^^^^^^^^

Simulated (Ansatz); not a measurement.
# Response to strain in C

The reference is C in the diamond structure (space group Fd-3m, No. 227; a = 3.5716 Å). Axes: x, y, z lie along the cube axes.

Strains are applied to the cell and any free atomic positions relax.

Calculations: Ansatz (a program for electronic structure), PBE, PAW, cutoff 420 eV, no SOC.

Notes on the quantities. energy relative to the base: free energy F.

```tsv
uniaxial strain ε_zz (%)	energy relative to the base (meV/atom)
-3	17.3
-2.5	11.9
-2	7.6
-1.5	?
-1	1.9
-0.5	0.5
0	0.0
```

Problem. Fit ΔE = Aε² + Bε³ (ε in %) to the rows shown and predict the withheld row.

^^^^^^^^

## Work instruction
Give the data again, exactly.

## Exercise answer
Simulated (Ansatz); not a measurement.
# Response to strain in C

The reference is C in the diamond structure (space group Fd-3m, No. 227; a = 3.5716 Å). Axes: x, y, z lie along the cube axes.

Strains are applied to the cell and any free atomic positions relax.

Calculations: Ansatz (a program for electronic structure), PBE, PAW, cutoff 420 eV, no SOC.

Notes on the quantities. energy relative to the base: free energy F.

```tsv
uniaxial strain ε_zz (%)	energy relative to the base (meV/atom)
-3	17.3
-2.5	11.9
-2	7.6
-1.5	?
-1	1.9
-0.5	0.5
0	0.0
```

Problem. Fit ΔE = Aε² + Bε³ (ε in %) to the rows shown and predict the withheld row.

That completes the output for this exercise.